### [EXCERPTED DATA]
····················
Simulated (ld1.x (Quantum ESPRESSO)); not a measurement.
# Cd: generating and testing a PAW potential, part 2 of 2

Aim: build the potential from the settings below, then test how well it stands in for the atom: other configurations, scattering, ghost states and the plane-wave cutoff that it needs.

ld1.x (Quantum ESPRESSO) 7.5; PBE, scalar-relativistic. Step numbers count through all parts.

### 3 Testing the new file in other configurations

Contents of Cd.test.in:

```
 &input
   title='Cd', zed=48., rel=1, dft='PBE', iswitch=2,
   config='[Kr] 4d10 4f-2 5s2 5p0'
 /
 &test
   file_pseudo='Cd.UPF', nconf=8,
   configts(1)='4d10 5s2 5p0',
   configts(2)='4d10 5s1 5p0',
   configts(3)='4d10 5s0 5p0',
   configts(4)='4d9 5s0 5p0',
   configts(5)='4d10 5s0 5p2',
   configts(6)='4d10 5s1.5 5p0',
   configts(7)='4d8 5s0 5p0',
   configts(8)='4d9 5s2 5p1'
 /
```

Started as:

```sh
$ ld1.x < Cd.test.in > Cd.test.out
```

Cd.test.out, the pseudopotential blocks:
····················

### [ASSIGNMENT]
What is needed is every line from the beginning of the data up to and including the line with "ld1.x (Quantum ESPRESSO) 7.5;", given again word for word.

### [YOUR SOLUTION]
Simulated (ld1.x (Quantum ESPRESSO)); not a measurement.
# Cd: generating and testing a PAW potential, part 2 of 2

Aim: build the potential from the settings below, then test how well it stands in for the atom: other configurations, scattering, ghost states and the plane-wave cutoff that it needs.

ld1.x (Quantum ESPRESSO) 7.5; PBE, scalar-relativistic. Step numbers count through all parts.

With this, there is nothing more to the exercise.